**Records supplied**
━━━━━━━━━━

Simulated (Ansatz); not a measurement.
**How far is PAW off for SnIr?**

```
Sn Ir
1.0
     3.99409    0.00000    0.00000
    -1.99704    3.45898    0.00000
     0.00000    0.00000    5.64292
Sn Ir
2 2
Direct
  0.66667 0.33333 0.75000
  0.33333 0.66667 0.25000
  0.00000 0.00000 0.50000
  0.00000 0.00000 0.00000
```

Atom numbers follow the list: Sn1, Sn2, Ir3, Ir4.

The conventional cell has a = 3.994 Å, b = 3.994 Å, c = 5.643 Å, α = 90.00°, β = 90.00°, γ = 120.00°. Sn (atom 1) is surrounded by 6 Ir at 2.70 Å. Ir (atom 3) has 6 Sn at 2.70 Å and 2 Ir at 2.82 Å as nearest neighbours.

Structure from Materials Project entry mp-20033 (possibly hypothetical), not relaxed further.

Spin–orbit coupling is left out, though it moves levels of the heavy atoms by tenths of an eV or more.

━━━━━━━━━━

**Work item**
Within the material above, the line with "off for SnIr?**" opens the range and the line with "Structure from Materials" closes it; reproduce that range word for word.

**Your solution**
**How far is PAW off for SnIr?**

```
Sn Ir
1.0
     3.99409    0.00000    0.00000
    -1.99704    3.45898    0.00000
     0.00000    0.00000    5.64292
Sn Ir
2 2
Direct
  0.66667 0.33333 0.75000
  0.33333 0.66667 0.25000
  0.00000 0.00000 0.50000
  0.00000 0.00000 0.00000
```

Atom numbers follow the list: Sn1, Sn2, Ir3, Ir4.

The conventional cell has a = 3.994 Å, b = 3.994 Å, c = 5.643 Å, α = 90.00°, β = 90.00°, γ = 120.00°. Sn (atom 1) is surrounded by 6 Ir at 2.70 Å. Ir (atom 3) has 6 Sn at 2.70 Å and 2 Ir at 2.82 Å as nearest neighbours.

Structure from Materials Project entry mp-20033 (possibly hypothetical), not relaxed further.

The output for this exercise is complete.